▶ [Assignment]: Return verbatim every line from the first line of the data below to the line that contains "0.06 | 0.000 |", inclusive, and no further.

▶ [Study material]:
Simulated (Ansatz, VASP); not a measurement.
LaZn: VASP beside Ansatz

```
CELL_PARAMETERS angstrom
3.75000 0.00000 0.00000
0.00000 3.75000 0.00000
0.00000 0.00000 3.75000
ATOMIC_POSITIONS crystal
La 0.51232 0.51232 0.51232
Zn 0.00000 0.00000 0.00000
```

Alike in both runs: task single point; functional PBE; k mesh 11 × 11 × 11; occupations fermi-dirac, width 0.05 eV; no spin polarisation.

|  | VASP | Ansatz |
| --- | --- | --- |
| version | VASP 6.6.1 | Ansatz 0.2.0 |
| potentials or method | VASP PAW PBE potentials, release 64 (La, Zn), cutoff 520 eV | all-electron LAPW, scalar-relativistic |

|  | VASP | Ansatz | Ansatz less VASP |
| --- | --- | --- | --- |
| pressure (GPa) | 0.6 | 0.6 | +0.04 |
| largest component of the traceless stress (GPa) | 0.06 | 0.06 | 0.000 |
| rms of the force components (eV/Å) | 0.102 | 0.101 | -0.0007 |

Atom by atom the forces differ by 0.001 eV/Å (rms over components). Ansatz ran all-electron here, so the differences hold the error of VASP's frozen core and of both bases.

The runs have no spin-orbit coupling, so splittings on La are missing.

▶ [Reply]:
Simulated (Ansatz, VASP); not a measurement.
LaZn: VASP beside Ansatz

```
CELL_PARAMETERS angstrom
3.75000 0.00000 0.00000
0.00000 3.75000 0.00000
0.00000 0.00000 3.75000
ATOMIC_POSITIONS crystal
La 0.51232 0.51232 0.51232
Zn 0.00000 0.00000 0.00000
```

Alike in both runs: task single point; functional PBE; k mesh 11 × 11 × 11; occupations fermi-dirac, width 0.05 eV; no spin polarisation.

|  | VASP | Ansatz |
| --- | --- | --- |
| version | VASP 6.6.1 | Ansatz 0.2.0 |
| potentials or method | VASP PAW PBE potentials, release 64 (La, Zn), cutoff 520 eV | all-electron LAPW, scalar-relativistic |

|  | VASP | Ansatz | Ansatz less VASP |
| --- | --- | --- | --- |
| pressure (GPa) | 0.6 | 0.6 | +0.04 |
| largest component of the traceless stress (GPa) | 0.06 | 0.06 | 0.000 |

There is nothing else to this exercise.